>>
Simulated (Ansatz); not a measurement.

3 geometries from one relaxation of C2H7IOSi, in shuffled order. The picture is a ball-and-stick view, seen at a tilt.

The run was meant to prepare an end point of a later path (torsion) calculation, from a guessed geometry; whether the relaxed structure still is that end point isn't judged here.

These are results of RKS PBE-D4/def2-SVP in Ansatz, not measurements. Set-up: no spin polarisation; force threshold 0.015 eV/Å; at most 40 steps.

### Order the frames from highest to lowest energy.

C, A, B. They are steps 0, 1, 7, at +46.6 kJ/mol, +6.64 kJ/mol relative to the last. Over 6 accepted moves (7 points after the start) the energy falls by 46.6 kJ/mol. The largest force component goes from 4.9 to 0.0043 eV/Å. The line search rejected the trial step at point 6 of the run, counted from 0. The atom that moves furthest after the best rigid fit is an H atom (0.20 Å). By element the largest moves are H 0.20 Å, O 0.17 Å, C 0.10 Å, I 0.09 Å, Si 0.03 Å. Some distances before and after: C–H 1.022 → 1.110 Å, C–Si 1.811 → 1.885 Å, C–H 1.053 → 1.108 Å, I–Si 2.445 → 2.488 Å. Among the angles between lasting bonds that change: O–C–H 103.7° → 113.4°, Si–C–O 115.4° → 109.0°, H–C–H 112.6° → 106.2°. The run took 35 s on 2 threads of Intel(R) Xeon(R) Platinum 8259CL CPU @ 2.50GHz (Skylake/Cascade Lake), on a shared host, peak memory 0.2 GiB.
<<

REQUIREMENT >> Repeat exactly the lines of the material above, taking the first line, the line with "The run was", and every line between them.

EXERCISE RESPONSE >>
Simulated (Ansatz); not a measurement.

3 geometries from one relaxation of C2H7IOSi, in shuffled order. The picture is a ball-and-stick view, seen at a tilt.

The run was meant to prepare an end point of a later path (torsion) calculation, from a guessed geometry; whether the relaxed structure still is that end point isn't judged here.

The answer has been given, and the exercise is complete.